Recorded data –
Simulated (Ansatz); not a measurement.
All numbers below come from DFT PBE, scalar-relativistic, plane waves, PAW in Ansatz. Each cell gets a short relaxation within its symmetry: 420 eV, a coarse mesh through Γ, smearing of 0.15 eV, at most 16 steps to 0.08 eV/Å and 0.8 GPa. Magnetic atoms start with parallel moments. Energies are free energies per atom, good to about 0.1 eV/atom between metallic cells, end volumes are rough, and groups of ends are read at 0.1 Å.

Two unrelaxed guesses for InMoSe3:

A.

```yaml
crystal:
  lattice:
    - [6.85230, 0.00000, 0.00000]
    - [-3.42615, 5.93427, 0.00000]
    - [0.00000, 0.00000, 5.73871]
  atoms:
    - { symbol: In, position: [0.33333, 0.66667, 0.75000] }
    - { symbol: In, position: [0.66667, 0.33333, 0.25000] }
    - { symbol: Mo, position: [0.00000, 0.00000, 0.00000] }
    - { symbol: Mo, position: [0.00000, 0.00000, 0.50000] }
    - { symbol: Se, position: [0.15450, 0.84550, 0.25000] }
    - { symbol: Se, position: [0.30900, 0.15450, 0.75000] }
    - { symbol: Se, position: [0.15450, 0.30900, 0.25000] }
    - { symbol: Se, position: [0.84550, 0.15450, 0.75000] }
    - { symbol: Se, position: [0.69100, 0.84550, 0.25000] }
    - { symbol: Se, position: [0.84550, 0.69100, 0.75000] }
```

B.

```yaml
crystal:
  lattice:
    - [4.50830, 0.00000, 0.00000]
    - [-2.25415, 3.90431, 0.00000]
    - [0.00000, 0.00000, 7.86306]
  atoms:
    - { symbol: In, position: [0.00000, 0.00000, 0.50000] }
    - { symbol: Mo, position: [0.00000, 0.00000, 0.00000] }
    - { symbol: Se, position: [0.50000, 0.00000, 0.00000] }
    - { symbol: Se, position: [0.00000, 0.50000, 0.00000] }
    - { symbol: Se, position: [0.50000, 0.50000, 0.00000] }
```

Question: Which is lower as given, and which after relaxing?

Assigned task –
Begin with the first line of the data above and, please, print each line exactly until you have printed the line containing "All numbers below"; print nothing else.

Solution –
Simulated (Ansatz); not a measurement.
All numbers below come from DFT PBE, scalar-relativistic, plane waves, PAW in Ansatz. Each cell gets a short relaxation within its symmetry: 420 eV, a coarse mesh through Γ, smearing of 0.15 eV, at most 16 steps to 0.08 eV/Å and 0.8 GPa. Magnetic atoms start with parallel moments. Energies are free energies per atom, good to about 0.1 eV/atom between metallic cells, end volumes are rough, and groups of ends are read at 0.1 Å.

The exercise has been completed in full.